Assigned task: An exact repetition of the records is required. Leave nothing out.

Material supplied:
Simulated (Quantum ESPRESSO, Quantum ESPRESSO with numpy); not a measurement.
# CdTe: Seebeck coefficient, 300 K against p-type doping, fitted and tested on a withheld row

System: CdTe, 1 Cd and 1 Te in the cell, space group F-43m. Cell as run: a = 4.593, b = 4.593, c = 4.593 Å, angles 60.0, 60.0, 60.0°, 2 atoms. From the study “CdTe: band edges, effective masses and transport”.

Exercise result:
Simulated (Quantum ESPRESSO, Quantum ESPRESSO with numpy); not a measurement.
# CdTe: Seebeck coefficient, 300 K against p-type doping, fitted and tested on a withheld row

System: CdTe, 1 Cd and 1 Te in the cell, space group F-43m. Cell as run: a = 4.593, b = 4.593, c = 4.593 Å, angles 60.0, 60.0, 60.0°, 2 atoms. From the study “CdTe: band edges, effective masses and transport”.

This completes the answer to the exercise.